▸ **Extracted records**:
_ _ _ _ _ _ _
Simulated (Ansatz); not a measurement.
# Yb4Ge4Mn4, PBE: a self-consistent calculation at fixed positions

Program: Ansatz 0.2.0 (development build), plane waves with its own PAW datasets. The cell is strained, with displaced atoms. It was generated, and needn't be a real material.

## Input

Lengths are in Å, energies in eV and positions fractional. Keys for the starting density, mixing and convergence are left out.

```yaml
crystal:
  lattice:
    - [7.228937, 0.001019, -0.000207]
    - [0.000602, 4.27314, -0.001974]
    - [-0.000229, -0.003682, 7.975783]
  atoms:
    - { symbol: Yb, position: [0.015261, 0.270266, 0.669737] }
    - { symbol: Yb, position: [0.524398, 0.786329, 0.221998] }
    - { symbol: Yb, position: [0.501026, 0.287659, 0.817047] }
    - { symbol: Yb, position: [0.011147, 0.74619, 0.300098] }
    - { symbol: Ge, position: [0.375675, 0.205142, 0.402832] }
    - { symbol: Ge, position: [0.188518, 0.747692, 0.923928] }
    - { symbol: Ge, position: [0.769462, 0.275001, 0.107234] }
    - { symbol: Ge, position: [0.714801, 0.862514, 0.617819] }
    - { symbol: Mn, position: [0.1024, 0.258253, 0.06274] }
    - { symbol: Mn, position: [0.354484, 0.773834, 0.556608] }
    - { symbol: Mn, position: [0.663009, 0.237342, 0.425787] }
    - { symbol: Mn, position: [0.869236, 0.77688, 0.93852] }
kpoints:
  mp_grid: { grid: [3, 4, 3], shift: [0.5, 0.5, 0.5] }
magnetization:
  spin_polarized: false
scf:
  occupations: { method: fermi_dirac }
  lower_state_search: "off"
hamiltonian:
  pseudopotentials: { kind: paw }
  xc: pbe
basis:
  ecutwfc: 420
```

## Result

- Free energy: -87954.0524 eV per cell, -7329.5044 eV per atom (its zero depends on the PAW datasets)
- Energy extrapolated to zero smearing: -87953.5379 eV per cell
_ _ _ _ _ _ _

Here the job is to transcribe the lines from the first line of the data through the line containing "- Free energy: -87954.0524", inclusive, exactly and with nothing else.

Simulated (Ansatz); not a measurement.
# Yb4Ge4Mn4, PBE: a self-consistent calculation at fixed positions

Program: Ansatz 0.2.0 (development build), plane waves with its own PAW datasets. The cell is strained, with displaced atoms. It was generated, and needn't be a real material.

## Input

Lengths are in Å, energies in eV and positions fractional. Keys for the starting density, mixing and convergence are left out.

```yaml
crystal:
  lattice:
    - [7.228937, 0.001019, -0.000207]
    - [0.000602, 4.27314, -0.001974]
    - [-0.000229, -0.003682, 7.975783]
  atoms:
    - { symbol: Yb, position: [0.015261, 0.270266, 0.669737] }
    - { symbol: Yb, position: [0.524398, 0.786329, 0.221998] }
    - { symbol: Yb, position: [0.501026, 0.287659, 0.817047] }
    - { symbol: Yb, position: [0.011147, 0.74619, 0.300098] }
    - { symbol: Ge, position: [0.375675, 0.205142, 0.402832] }
    - { symbol: Ge, position: [0.188518, 0.747692, 0.923928] }
    - { symbol: Ge, position: [0.769462, 0.275001, 0.107234] }
    - { symbol: Ge, position: [0.714801, 0.862514, 0.617819] }
    - { symbol: Mn, position: [0.1024, 0.258253, 0.06274] }
    - { symbol: Mn, position: [0.354484, 0.773834, 0.556608] }
    - { symbol: Mn, position: [0.663009, 0.237342, 0.425787] }
    - { symbol: Mn, position: [0.869236, 0.77688, 0.93852] }
kpoints:
  mp_grid: { grid: [3, 4, 3], shift: [0.5, 0.5, 0.5] }
magnetization:
  spin_polarized: false
scf:
  occupations: { method: fermi_dirac }
  lower_state_search: "off"
hamiltonian:
  pseudopotentials: { kind: paw }
  xc: pbe
basis:
  ecutwfc: 420
```

## Result

- Free energy: -87954.0524 eV per cell, -7329.5044 eV per atom (its zero depends on the PAW datasets)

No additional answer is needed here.